EXERCISE —
Copy exactly the lines of the material below that run from the one containing "Set up this" through the one containing "These files were". Copy no other lines.

DATA RECORDS —
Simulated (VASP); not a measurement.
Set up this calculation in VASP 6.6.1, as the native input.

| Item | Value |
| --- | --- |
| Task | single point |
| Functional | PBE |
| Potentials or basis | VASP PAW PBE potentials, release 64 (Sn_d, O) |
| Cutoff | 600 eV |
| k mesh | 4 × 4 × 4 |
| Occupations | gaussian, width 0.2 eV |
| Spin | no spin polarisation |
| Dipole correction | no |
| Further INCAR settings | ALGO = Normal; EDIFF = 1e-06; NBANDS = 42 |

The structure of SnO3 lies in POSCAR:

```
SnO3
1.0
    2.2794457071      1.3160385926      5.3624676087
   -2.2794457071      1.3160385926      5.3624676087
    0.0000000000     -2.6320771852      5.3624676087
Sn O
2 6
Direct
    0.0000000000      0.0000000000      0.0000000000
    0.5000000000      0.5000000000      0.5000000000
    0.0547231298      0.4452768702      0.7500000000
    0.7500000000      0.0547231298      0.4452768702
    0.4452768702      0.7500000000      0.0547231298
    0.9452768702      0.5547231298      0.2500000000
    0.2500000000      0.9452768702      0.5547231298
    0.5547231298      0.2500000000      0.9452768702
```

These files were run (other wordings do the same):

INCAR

RESPONSE AREA —
Set up this calculation in VASP 6.6.1, as the native input.

| Item | Value |
| --- | --- |
| Task | single point |
| Functional | PBE |
| Potentials or basis | VASP PAW PBE potentials, release 64 (Sn_d, O) |
| Cutoff | 600 eV |
| k mesh | 4 × 4 × 4 |
| Occupations | gaussian, width 0.2 eV |
| Spin | no spin polarisation |
| Dipole correction | no |
| Further INCAR settings | ALGO = Normal; EDIFF = 1e-06; NBANDS = 42 |

The structure of SnO3 lies in POSCAR:

```
SnO3
1.0
    2.2794457071      1.3160385926      5.3624676087
   -2.2794457071      1.3160385926      5.3624676087
    0.0000000000     -2.6320771852      5.3624676087
Sn O
2 6
Direct
    0.0000000000      0.0000000000      0.0000000000
    0.5000000000      0.5000000000      0.5000000000
    0.0547231298      0.4452768702      0.7500000000
    0.7500000000      0.0547231298      0.4452768702
    0.4452768702      0.7500000000      0.0547231298
    0.9452768702      0.5547231298      0.2500000000
    0.2500000000      0.9452768702      0.5547231298
    0.5547231298      0.2500000000      0.9452768702
```

These files were run (other wordings do the same):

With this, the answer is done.